> [REQUIRED ACTION]:
Could you return the lines below exactly, from the first line up to and including the line that holds "Potentials or basis: VASP"?

> [DATA SECTION]:
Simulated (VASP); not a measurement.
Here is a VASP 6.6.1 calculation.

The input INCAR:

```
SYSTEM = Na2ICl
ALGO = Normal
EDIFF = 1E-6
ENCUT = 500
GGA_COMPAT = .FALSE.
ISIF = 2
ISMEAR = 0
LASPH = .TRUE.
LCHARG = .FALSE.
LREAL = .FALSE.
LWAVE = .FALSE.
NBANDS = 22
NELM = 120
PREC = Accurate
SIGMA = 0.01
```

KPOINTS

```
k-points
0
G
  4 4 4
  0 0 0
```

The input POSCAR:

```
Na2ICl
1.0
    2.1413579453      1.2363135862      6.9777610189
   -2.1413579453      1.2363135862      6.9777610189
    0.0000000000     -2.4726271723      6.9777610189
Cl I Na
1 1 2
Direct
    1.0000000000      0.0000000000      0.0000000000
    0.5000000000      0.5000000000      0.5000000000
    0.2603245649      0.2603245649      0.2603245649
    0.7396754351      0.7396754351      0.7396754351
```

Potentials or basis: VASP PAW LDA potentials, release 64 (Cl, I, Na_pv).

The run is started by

> [RESULT]:
Simulated (VASP); not a measurement.
Here is a VASP 6.6.1 calculation.

The input INCAR:

```
SYSTEM = Na2ICl
ALGO = Normal
EDIFF = 1E-6
ENCUT = 500
GGA_COMPAT = .FALSE.
ISIF = 2
ISMEAR = 0
LASPH = .TRUE.
LCHARG = .FALSE.
LREAL = .FALSE.
LWAVE = .FALSE.
NBANDS = 22
NELM = 120
PREC = Accurate
SIGMA = 0.01
```

KPOINTS

```
k-points
0
G
  4 4 4
  0 0 0
```

The input POSCAR:

```
Na2ICl
1.0
    2.1413579453      1.2363135862      6.9777610189
   -2.1413579453      1.2363135862      6.9777610189
    0.0000000000     -2.4726271723      6.9777610189
Cl I Na
1 1 2
Direct
    1.0000000000      0.0000000000      0.0000000000
    0.5000000000      0.5000000000      0.5000000000
    0.2603245649      0.2603245649      0.2603245649
    0.7396754351      0.7396754351      0.7396754351
```

Potentials or basis: VASP PAW LDA potentials, release 64 (Cl, I, Na_pv).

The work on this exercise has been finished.